Work request: Go through the listing below from its first line and repeat each line exactly, ending at the line containing "## Step 1: Starting point" and including it.

** Opening Data for analysis block **
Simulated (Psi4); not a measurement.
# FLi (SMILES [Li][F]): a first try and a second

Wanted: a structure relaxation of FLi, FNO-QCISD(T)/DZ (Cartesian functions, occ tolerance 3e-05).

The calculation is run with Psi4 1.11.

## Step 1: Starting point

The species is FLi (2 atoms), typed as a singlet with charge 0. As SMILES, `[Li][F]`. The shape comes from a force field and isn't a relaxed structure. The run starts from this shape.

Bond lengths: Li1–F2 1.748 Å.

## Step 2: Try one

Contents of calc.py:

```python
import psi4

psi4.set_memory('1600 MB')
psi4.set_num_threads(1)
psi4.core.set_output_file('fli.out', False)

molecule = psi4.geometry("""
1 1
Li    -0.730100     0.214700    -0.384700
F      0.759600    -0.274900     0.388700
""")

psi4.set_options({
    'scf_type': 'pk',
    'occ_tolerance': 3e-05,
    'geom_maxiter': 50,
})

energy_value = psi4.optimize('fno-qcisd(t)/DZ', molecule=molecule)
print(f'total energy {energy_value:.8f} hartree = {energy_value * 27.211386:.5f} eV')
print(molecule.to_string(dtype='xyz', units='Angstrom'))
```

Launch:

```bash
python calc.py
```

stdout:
** Closing Data for analysis block **

Task solution:
Simulated (Psi4); not a measurement.
# FLi (SMILES [Li][F]): a first try and a second

Wanted: a structure relaxation of FLi, FNO-QCISD(T)/DZ (Cartesian functions, occ tolerance 3e-05).

The calculation is run with Psi4 1.11.

## Step 1: Starting point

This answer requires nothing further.